====== Available data
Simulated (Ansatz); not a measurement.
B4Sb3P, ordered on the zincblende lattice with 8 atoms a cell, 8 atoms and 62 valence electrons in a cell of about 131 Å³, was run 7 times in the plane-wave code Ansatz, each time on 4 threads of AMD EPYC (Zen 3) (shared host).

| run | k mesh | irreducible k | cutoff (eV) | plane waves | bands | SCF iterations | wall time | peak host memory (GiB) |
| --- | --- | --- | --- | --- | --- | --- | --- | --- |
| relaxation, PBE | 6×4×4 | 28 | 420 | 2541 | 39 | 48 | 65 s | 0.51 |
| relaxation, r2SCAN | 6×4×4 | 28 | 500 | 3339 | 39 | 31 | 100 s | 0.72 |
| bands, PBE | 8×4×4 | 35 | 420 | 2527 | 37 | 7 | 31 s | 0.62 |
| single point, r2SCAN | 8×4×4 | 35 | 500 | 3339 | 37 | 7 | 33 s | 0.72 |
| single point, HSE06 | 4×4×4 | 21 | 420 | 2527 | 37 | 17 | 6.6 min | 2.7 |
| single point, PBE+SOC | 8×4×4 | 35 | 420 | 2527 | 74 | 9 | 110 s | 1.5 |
============

- _Requirement_:
Restate each record above exactly, leaving nothing out.

- _Exercise solution_:
Simulated (Ansatz); not a measurement.
B4Sb3P, ordered on the zincblende lattice with 8 atoms a cell, 8 atoms and 62 valence electrons in a cell of about 131 Å³, was run 7 times in the plane-wave code Ansatz, each time on 4 threads of AMD EPYC (Zen 3) (shared host).

| run | k mesh | irreducible k | cutoff (eV) | plane waves | bands | SCF iterations | wall time | peak host memory (GiB) |
| --- | --- | --- | --- | --- | --- | --- | --- | --- |
| relaxation, PBE | 6×4×4 | 28 | 420 | 2541 | 39 | 48 | 65 s | 0.51 |
| relaxation, r2SCAN | 6×4×4 | 28 | 500 | 3339 | 39 | 31 | 100 s | 0.72 |
| bands, PBE | 8×4×4 | 35 | 420 | 2527 | 37 | 7 | 31 s | 0.62 |
| single point, r2SCAN | 8×4×4 | 35 | 500 | 3339 | 37 | 7 | 33 s | 0.72 |
| single point, HSE06 | 4×4×4 | 21 | 420 | 2527 | 37 | 17 | 6.6 min | 2.7 |
| single point, PBE+SOC | 8×4×4 | 35 | 420 | 2527 | 74 | 9 | 110 s | 1.5 |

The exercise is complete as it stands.